## [GIVEN RECORDS]
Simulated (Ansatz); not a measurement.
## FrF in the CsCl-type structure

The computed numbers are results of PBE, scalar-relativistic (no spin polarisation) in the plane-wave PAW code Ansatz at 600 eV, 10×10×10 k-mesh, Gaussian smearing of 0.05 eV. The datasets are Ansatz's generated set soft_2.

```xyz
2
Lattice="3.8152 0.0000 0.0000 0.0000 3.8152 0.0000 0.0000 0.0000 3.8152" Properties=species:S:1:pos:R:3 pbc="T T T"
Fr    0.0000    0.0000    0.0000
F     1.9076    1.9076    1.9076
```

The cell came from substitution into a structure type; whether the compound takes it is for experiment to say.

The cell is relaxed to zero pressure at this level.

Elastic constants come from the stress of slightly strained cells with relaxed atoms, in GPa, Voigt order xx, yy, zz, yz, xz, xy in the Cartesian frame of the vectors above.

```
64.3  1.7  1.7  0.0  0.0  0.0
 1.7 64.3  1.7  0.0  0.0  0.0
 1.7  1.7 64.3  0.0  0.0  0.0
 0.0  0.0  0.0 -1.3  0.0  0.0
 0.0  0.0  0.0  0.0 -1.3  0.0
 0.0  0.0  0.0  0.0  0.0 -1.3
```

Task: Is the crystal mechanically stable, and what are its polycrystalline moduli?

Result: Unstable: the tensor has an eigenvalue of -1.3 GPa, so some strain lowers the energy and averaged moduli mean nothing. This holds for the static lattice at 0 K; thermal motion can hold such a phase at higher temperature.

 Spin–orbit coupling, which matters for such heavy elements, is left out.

## [WORK ORDER]
Please print the material above exactly as it appears, from its first line through the line containing "Result: Unstable: the", inclusive, and stop there.

## [ANSWER AREA]
Simulated (Ansatz); not a measurement.
## FrF in the CsCl-type structure

The computed numbers are results of PBE, scalar-relativistic (no spin polarisation) in the plane-wave PAW code Ansatz at 600 eV, 10×10×10 k-mesh, Gaussian smearing of 0.05 eV. The datasets are Ansatz's generated set soft_2.

```xyz
2
Lattice="3.8152 0.0000 0.0000 0.0000 3.8152 0.0000 0.0000 0.0000 3.8152" Properties=species:S:1:pos:R:3 pbc="T T T"
Fr    0.0000    0.0000    0.0000
F     1.9076    1.9076    1.9076
```

The cell came from substitution into a structure type; whether the compound takes it is for experiment to say.

The cell is relaxed to zero pressure at this level.

Elastic constants come from the stress of slightly strained cells with relaxed atoms, in GPa, Voigt order xx, yy, zz, yz, xz, xy in the Cartesian frame of the vectors above.

```
64.3  1.7  1.7  0.0  0.0  0.0
 1.7 64.3  1.7  0.0  0.0  0.0
 1.7  1.7 64.3  0.0  0.0  0.0
 0.0  0.0  0.0 -1.3  0.0  0.0
 0.0  0.0  0.0  0.0 -1.3  0.0
 0.0  0.0  0.0  0.0  0.0 -1.3
```

Task: Is the crystal mechanically stable, and what are its polycrystalline moduli?

Result: Unstable: the tensor has an eigenvalue of -1.3 GPa, so some strain lowers the energy and averaged moduli mean nothing. This holds for the static lattice at 0 K; thermal motion can hold such a phase at higher temperature.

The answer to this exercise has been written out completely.